• _Exercise_: Your answer should be the lines below from the one with "Self-consistent single point." to the one with "Base settings: basis.ecutwfc", both included, given again exactly and with nothing added.

• _Input data_:
=== Section Start ===
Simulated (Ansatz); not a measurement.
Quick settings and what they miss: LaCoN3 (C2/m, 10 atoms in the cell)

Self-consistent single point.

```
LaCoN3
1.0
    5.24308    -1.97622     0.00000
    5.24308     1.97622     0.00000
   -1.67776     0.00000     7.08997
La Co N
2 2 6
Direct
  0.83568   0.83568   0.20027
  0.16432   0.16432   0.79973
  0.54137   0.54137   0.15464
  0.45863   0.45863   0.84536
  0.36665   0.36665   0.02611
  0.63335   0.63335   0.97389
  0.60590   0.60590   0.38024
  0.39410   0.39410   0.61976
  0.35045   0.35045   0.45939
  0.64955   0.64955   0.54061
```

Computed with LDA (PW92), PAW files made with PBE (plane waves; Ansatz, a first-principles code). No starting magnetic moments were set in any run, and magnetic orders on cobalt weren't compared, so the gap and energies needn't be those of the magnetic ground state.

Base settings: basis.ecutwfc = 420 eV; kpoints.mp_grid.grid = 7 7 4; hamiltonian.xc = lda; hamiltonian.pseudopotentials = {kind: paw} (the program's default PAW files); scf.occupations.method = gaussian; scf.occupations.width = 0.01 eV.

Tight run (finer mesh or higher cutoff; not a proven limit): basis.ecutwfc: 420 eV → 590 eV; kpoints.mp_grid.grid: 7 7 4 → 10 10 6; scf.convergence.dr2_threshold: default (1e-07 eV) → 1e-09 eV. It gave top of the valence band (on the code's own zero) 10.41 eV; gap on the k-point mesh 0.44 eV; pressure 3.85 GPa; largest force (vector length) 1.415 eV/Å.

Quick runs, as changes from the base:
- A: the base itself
=== Section End ===

• _Expected answer_:
Self-consistent single point.

```
LaCoN3
1.0
    5.24308    -1.97622     0.00000
    5.24308     1.97622     0.00000
   -1.67776     0.00000     7.08997
La Co N
2 2 6
Direct
  0.83568   0.83568   0.20027
  0.16432   0.16432   0.79973
  0.54137   0.54137   0.15464
  0.45863   0.45863   0.84536
  0.36665   0.36665   0.02611
  0.63335   0.63335   0.97389
  0.60590   0.60590   0.38024
  0.39410   0.39410   0.61976
  0.35045   0.35045   0.45939
  0.64955   0.64955   0.54061
```

Computed with LDA (PW92), PAW files made with PBE (plane waves; Ansatz, a first-principles code). No starting magnetic moments were set in any run, and magnetic orders on cobalt weren't compared, so the gap and energies needn't be those of the magnetic ground state.

Base settings: basis.ecutwfc = 420 eV; kpoints.mp_grid.grid = 7 7 4; hamiltonian.xc = lda; hamiltonian.pseudopotentials = {kind: paw} (the program's default PAW files); scf.occupations.method = gaussian; scf.occupations.width = 0.01 eV.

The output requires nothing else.